>>>>>

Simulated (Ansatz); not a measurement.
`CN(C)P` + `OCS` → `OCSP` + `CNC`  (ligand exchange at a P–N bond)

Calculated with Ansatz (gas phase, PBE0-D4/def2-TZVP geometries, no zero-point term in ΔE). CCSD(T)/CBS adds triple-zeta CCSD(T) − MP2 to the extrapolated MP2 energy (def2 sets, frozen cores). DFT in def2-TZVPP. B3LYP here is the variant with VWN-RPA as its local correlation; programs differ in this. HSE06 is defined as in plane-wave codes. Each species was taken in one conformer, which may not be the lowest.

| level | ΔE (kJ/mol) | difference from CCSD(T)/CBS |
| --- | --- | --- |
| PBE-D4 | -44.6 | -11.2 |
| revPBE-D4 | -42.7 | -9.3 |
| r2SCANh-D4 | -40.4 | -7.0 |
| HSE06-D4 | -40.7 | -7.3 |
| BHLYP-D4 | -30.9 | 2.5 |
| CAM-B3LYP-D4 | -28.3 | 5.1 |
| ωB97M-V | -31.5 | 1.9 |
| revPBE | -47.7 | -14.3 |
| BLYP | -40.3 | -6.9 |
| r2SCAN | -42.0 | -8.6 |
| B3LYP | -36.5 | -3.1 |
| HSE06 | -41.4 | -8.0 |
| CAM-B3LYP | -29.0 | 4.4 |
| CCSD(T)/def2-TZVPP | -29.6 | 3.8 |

<<<<<

§ Requirement
Repeat the listing above in full.

§ Solution
Simulated (Ansatz); not a measurement.
`CN(C)P` + `OCS` → `OCSP` + `CNC`  (ligand exchange at a P–N bond)

Calculated with Ansatz (gas phase, PBE0-D4/def2-TZVP geometries, no zero-point term in ΔE). CCSD(T)/CBS adds triple-zeta CCSD(T) − MP2 to the extrapolated MP2 energy (def2 sets, frozen cores). DFT in def2-TZVPP. B3LYP here is the variant with VWN-RPA as its local correlation; programs differ in this. HSE06 is defined as in plane-wave codes. Each species was taken in one conformer, which may not be the lowest.

| level | ΔE (kJ/mol) | difference from CCSD(T)/CBS |
| --- | --- | --- |
| PBE-D4 | -44.6 | -11.2 |
| revPBE-D4 | -42.7 | -9.3 |
| r2SCANh-D4 | -40.4 | -7.0 |
| HSE06-D4 | -40.7 | -7.3 |
| BHLYP-D4 | -30.9 | 2.5 |
| CAM-B3LYP-D4 | -28.3 | 5.1 |
| ωB97M-V | -31.5 | 1.9 |
| revPBE | -47.7 | -14.3 |
| BLYP | -40.3 | -6.9 |
| r2SCAN | -42.0 | -8.6 |
| B3LYP | -36.5 | -3.1 |
| HSE06 | -41.4 | -8.0 |
| CAM-B3LYP | -29.0 | 4.4 |
| CCSD(T)/def2-TZVPP | -29.6 | 3.8 |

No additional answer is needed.